• WORK TASK
Set down exactly, from the records below, the line with "25.34 | 69.7 |" through the line with "Standing as an", and nothing else.

Content starts
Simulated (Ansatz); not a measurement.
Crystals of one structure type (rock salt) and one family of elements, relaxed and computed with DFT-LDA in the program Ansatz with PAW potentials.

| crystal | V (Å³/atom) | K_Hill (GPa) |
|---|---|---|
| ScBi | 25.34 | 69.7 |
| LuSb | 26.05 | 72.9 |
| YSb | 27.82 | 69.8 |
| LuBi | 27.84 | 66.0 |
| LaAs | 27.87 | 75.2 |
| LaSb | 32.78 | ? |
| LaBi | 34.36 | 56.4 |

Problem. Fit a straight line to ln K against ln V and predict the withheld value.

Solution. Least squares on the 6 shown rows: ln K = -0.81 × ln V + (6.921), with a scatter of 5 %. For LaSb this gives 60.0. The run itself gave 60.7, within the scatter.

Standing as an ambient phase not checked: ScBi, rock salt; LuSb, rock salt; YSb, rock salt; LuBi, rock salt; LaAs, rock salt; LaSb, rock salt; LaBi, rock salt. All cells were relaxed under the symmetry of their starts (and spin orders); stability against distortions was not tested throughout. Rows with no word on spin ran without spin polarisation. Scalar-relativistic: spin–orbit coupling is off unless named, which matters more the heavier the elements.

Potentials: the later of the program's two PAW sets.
Content ends

• RESULT
| ScBi | 25.34 | 69.7 |
| LuSb | 26.05 | 72.9 |
| YSb | 27.82 | 69.8 |
| LuBi | 27.84 | 66.0 |
| LaAs | 27.87 | 75.2 |
| LaSb | 32.78 | ? |
| LaBi | 34.36 | 56.4 |

Problem. Fit a straight line to ln K against ln V and predict the withheld value.

Solution. Least squares on the 6 shown rows: ln K = -0.81 × ln V + (6.921), with a scatter of 5 %. For LaSb this gives 60.0. The run itself gave 60.7, within the scatter.

Standing as an ambient phase not checked: ScBi, rock salt; LuSb, rock salt; YSb, rock salt; LuBi, rock salt; LaAs, rock salt; LaSb, rock salt; LaBi, rock salt. All cells were relaxed under the symmetry of their starts (and spin orders); stability against distortions was not tested throughout. Rows with no word on spin ran without spin polarisation. Scalar-relativistic: spin–orbit coupling is off unless named, which matters more the heavier the elements.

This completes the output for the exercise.